◆ Work request ◆
Starting at the line that contains "# Offsets and T(E) for GaN/AlN, part 2 of 3" and ending at the line that contains "Is the second", the lines below are to be given again exactly, with nothing added.

◆ Information given ◆
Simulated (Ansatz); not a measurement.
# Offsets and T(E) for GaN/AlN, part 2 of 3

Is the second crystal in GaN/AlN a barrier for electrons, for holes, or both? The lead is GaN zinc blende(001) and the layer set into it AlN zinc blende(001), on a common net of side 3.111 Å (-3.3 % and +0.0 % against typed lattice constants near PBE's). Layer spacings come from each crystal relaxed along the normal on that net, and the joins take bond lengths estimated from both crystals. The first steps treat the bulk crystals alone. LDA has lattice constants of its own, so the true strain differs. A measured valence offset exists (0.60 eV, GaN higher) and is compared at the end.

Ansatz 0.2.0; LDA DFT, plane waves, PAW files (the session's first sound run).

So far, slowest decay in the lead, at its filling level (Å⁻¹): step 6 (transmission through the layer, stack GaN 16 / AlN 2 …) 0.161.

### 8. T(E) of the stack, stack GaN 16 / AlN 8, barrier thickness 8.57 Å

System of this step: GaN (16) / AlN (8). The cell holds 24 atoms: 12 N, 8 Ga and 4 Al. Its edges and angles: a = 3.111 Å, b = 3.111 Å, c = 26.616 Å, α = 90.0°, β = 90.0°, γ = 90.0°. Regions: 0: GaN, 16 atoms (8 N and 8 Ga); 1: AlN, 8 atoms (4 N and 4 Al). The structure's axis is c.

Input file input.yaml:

◆ Result ◆
# Offsets and T(E) for GaN/AlN, part 2 of 3

Is the second crystal in GaN/AlN a barrier for electrons, for holes, or both? The lead is GaN zinc blende(001) and the layer set into it AlN zinc blende(001), on a common net of side 3.111 Å (-3.3 % and +0.0 % against typed lattice constants near PBE's). Layer spacings come from each crystal relaxed along the normal on that net, and the joins take bond lengths estimated from both crystals. The first steps treat the bulk crystals alone. LDA has lattice constants of its own, so the true strain differs. A measured valence offset exists (0.60 eV, GaN higher) and is compared at the end.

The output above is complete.